*** Opening DATASET EXTRACT ***
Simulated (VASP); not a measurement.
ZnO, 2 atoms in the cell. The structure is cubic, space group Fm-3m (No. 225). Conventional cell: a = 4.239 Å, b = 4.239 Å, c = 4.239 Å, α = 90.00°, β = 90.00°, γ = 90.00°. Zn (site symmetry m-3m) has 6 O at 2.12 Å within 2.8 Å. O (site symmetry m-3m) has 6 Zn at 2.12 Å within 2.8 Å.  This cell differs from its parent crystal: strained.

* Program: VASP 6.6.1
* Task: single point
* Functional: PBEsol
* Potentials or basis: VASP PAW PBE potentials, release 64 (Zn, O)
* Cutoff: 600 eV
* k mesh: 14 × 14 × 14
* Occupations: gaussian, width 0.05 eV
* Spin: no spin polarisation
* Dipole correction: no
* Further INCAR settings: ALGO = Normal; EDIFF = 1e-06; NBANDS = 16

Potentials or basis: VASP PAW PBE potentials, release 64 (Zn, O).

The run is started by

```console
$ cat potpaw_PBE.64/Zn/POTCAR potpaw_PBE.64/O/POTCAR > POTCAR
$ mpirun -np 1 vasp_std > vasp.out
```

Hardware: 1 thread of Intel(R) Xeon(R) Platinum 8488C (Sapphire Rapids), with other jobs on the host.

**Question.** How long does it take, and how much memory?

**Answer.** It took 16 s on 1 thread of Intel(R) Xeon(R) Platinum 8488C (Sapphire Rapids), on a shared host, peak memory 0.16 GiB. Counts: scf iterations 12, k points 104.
*** Closing DATASET EXTRACT ***

*REQUIREMENT*.
All of the data needs to be printed once more, exactly.

*TASK SOLUTION*.
Simulated (VASP); not a measurement.
ZnO, 2 atoms in the cell. The structure is cubic, space group Fm-3m (No. 225). Conventional cell: a = 4.239 Å, b = 4.239 Å, c = 4.239 Å, α = 90.00°, β = 90.00°, γ = 90.00°. Zn (site symmetry m-3m) has 6 O at 2.12 Å within 2.8 Å. O (site symmetry m-3m) has 6 Zn at 2.12 Å within 2.8 Å.  This cell differs from its parent crystal: strained.

* Program: VASP 6.6.1
* Task: single point
* Functional: PBEsol
* Potentials or basis: VASP PAW PBE potentials, release 64 (Zn, O)
* Cutoff: 600 eV
* k mesh: 14 × 14 × 14
* Occupations: gaussian, width 0.05 eV
* Spin: no spin polarisation
* Dipole correction: no
* Further INCAR settings: ALGO = Normal; EDIFF = 1e-06; NBANDS = 16

Potentials or basis: VASP PAW PBE potentials, release 64 (Zn, O).

The run is started by

```console
$ cat potpaw_PBE.64/Zn/POTCAR potpaw_PBE.64/O/POTCAR > POTCAR
$ mpirun -np 1 vasp_std > vasp.out
```

Hardware: 1 thread of Intel(R) Xeon(R) Platinum 8488C (Sapphire Rapids), with other jobs on the host.

**Question.** How long does it take, and how much memory?

**Answer.** It took 16 s on 1 thread of Intel(R) Xeon(R) Platinum 8488C (Sapphire Rapids), on a shared host, peak memory 0.16 GiB. Counts: scf iterations 12, k points 104.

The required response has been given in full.